:: DATA EXTRACTS ::
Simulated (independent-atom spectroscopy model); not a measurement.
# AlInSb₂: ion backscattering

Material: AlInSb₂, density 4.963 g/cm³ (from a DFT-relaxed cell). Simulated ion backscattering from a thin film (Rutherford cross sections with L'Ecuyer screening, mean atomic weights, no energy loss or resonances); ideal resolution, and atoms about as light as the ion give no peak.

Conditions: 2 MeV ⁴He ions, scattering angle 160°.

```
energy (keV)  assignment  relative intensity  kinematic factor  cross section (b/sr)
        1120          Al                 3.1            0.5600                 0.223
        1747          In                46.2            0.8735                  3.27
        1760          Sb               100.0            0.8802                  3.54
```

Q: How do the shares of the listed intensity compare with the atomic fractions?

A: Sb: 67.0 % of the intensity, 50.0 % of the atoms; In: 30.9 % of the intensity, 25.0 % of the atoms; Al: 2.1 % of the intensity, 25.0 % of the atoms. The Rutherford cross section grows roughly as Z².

:: ACTION ITEM ::
Copy out each line of the data above, exactly, if it lies between the line holding "# AlInSb₂: ion backscattering" and the line holding "Q: How do the", inclusive; copy no other line.

:: YOUR RESPONSE ::
# AlInSb₂: ion backscattering

Material: AlInSb₂, density 4.963 g/cm³ (from a DFT-relaxed cell). Simulated ion backscattering from a thin film (Rutherford cross sections with L'Ecuyer screening, mean atomic weights, no energy loss or resonances); ideal resolution, and atoms about as light as the ion give no peak.

Conditions: 2 MeV ⁴He ions, scattering angle 160°.

```
energy (keV)  assignment  relative intensity  kinematic factor  cross section (b/sr)
        1120          Al                 3.1            0.5600                 0.223
        1747          In                46.2            0.8735                  3.27
        1760          Sb               100.0            0.8802                  3.54
```

Q: How do the shares of the listed intensity compare with the atomic fractions?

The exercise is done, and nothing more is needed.